## Work order
Below are the records; retype each one exactly.

BEGIN

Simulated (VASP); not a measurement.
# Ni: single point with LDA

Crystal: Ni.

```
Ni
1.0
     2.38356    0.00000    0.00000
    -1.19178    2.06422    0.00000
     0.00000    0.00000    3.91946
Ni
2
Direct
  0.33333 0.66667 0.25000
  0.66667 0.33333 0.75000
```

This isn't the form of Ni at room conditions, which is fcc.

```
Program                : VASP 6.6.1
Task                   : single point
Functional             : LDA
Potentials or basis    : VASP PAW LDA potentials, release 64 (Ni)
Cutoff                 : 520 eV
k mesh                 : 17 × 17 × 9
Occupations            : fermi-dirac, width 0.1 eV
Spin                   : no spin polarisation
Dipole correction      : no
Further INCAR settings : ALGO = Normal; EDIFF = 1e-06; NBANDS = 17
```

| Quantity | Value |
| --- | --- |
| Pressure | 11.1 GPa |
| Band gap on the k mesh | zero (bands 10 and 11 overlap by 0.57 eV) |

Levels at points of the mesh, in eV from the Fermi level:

END

## Exercise result
Simulated (VASP); not a measurement.
# Ni: single point with LDA

Crystal: Ni.

```
Ni
1.0
     2.38356    0.00000    0.00000
    -1.19178    2.06422    0.00000
     0.00000    0.00000    3.91946
Ni
2
Direct
  0.33333 0.66667 0.25000
  0.66667 0.33333 0.75000
```

This isn't the form of Ni at room conditions, which is fcc.

```
Program                : VASP 6.6.1
Task                   : single point
Functional             : LDA
Potentials or basis    : VASP PAW LDA potentials, release 64 (Ni)
Cutoff                 : 520 eV
k mesh                 : 17 × 17 × 9
Occupations            : fermi-dirac, width 0.1 eV
Spin                   : no spin polarisation
Dipole correction      : no
Further INCAR settings : ALGO = Normal; EDIFF = 1e-06; NBANDS = 17
```

| Quantity | Value |
| --- | --- |
| Pressure | 11.1 GPa |
| Band gap on the k mesh | zero (bands 10 and 11 overlap by 0.57 eV) |

Levels at points of the mesh, in eV from the Fermi level:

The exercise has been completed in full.